BRIEF
Please print only the top portion of the entries below, ending with the line that contains "What happens when", exactly as written.

DATASET RECORDS START

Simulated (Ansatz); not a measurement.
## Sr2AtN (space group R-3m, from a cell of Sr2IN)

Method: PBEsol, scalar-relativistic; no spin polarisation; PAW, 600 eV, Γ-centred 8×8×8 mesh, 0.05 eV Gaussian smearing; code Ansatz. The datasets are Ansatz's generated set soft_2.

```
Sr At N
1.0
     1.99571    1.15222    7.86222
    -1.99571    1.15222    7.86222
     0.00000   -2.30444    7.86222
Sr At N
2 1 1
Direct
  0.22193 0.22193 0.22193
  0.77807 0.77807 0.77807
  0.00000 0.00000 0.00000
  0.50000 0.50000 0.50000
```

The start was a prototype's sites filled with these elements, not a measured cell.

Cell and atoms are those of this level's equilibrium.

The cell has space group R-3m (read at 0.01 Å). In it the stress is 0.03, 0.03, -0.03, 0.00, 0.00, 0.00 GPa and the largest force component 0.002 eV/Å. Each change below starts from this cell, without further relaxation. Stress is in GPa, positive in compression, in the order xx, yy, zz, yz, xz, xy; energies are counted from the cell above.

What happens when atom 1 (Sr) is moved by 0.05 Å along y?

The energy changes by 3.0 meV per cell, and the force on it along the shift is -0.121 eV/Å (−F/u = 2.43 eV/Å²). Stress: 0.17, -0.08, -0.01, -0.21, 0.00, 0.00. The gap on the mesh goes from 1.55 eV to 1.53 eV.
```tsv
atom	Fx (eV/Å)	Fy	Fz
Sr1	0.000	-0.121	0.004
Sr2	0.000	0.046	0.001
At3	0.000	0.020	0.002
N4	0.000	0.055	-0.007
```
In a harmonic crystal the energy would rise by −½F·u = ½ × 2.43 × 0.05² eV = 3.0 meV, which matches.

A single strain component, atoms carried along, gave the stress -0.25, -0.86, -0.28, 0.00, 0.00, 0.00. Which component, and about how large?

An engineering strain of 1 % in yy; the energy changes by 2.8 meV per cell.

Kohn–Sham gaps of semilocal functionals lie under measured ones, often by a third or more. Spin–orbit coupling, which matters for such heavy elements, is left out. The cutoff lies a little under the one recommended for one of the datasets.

DATASET RECORDS END

WRITTEN REPLY
Simulated (Ansatz); not a measurement.
## Sr2AtN (space group R-3m, from a cell of Sr2IN)

Method: PBEsol, scalar-relativistic; no spin polarisation; PAW, 600 eV, Γ-centred 8×8×8 mesh, 0.05 eV Gaussian smearing; code Ansatz. The datasets are Ansatz's generated set soft_2.

```
Sr At N
1.0
     1.99571    1.15222    7.86222
    -1.99571    1.15222    7.86222
     0.00000   -2.30444    7.86222
Sr At N
2 1 1
Direct
  0.22193 0.22193 0.22193
  0.77807 0.77807 0.77807
  0.00000 0.00000 0.00000
  0.50000 0.50000 0.50000
```

The start was a prototype's sites filled with these elements, not a measured cell.

Cell and atoms are those of this level's equilibrium.

The cell has space group R-3m (read at 0.01 Å). In it the stress is 0.03, 0.03, -0.03, 0.00, 0.00, 0.00 GPa and the largest force component 0.002 eV/Å. Each change below starts from this cell, without further relaxation. Stress is in GPa, positive in compression, in the order xx, yy, zz, yz, xz, xy; energies are counted from the cell above.

What happens when atom 1 (Sr) is moved by 0.05 Å along y?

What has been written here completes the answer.